- _DATA PROVIDED_
BEGIN

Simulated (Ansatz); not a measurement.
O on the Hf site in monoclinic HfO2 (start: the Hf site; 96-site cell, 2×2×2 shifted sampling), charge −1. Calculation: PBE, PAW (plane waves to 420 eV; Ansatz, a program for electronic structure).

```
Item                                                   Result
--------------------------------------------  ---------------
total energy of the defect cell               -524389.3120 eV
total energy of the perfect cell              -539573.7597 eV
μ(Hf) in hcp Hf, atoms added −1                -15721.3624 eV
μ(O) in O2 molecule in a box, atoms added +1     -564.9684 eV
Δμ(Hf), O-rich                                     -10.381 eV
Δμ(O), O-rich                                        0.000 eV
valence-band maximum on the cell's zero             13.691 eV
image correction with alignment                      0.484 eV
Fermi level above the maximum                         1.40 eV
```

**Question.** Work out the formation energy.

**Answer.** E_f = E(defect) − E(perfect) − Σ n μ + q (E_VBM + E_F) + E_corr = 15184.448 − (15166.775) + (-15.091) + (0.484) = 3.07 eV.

END

- _REQUIREMENT_
Retype only the lines running from the top of the listing to the line that holds "the formation energy.", both ends included.

- _EXPECTED ANSWER_
Simulated (Ansatz); not a measurement.
O on the Hf site in monoclinic HfO2 (start: the Hf site; 96-site cell, 2×2×2 shifted sampling), charge −1. Calculation: PBE, PAW (plane waves to 420 eV; Ansatz, a program for electronic structure).

```
Item                                                   Result
--------------------------------------------  ---------------
total energy of the defect cell               -524389.3120 eV
total energy of the perfect cell              -539573.7597 eV
μ(Hf) in hcp Hf, atoms added −1                -15721.3624 eV
μ(O) in O2 molecule in a box, atoms added +1     -564.9684 eV
Δμ(Hf), O-rich                                     -10.381 eV
Δμ(O), O-rich                                        0.000 eV
valence-band maximum on the cell's zero             13.691 eV
image correction with alignment                      0.484 eV
Fermi level above the maximum                         1.40 eV
```

**Question.** Work out the formation energy.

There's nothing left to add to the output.